- Exercise
Reproduce only the lines of the material below that start at the line containing "A structure drawn" and stop at the line containing "(2) Give the". Keep both end lines.

********
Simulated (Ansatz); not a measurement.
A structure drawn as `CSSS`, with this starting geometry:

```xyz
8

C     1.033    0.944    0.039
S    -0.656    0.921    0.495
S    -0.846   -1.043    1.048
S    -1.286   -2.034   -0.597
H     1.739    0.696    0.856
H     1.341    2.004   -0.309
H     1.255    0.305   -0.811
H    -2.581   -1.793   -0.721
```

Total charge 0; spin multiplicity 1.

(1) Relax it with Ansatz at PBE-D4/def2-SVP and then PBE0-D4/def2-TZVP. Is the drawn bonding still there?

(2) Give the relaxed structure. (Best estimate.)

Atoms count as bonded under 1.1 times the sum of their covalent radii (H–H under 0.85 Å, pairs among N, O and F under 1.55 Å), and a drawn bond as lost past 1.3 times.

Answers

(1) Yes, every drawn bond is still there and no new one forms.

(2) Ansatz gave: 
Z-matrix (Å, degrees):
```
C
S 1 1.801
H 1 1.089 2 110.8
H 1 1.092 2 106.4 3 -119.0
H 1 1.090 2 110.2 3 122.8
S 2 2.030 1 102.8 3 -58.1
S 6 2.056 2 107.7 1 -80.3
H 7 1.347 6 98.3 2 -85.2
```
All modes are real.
********

- Response box
A structure drawn as `CSSS`, with this starting geometry:

```xyz
8

C     1.033    0.944    0.039
S    -0.656    0.921    0.495
S    -0.846   -1.043    1.048
S    -1.286   -2.034   -0.597
H     1.739    0.696    0.856
H     1.341    2.004   -0.309
H     1.255    0.305   -0.811
H    -2.581   -1.793   -0.721
```

Total charge 0; spin multiplicity 1.

(1) Relax it with Ansatz at PBE-D4/def2-SVP and then PBE0-D4/def2-TZVP. Is the drawn bonding still there?

(2) Give the relaxed structure. (Best estimate.)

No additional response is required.